INPUT DATA:
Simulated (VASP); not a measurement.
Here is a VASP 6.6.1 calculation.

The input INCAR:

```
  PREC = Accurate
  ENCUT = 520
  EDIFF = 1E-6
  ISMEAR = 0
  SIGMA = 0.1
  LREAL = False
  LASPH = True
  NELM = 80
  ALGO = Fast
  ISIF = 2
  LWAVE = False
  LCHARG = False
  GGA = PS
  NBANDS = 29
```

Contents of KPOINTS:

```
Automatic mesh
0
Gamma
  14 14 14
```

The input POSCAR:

BRIEF: Copy all of the data above, character for character.

ANSWER BOX:
Simulated (VASP); not a measurement.
Here is a VASP 6.6.1 calculation.

The input INCAR:

```
  PREC = Accurate
  ENCUT = 520
  EDIFF = 1E-6
  ISMEAR = 0
  SIGMA = 0.1
  LREAL = False
  LASPH = True
  NELM = 80
  ALGO = Fast
  ISIF = 2
  LWAVE = False
  LCHARG = False
  GGA = PS
  NBANDS = 29
```

Contents of KPOINTS:

```
Automatic mesh
0
Gamma
  14 14 14
```

The input POSCAR:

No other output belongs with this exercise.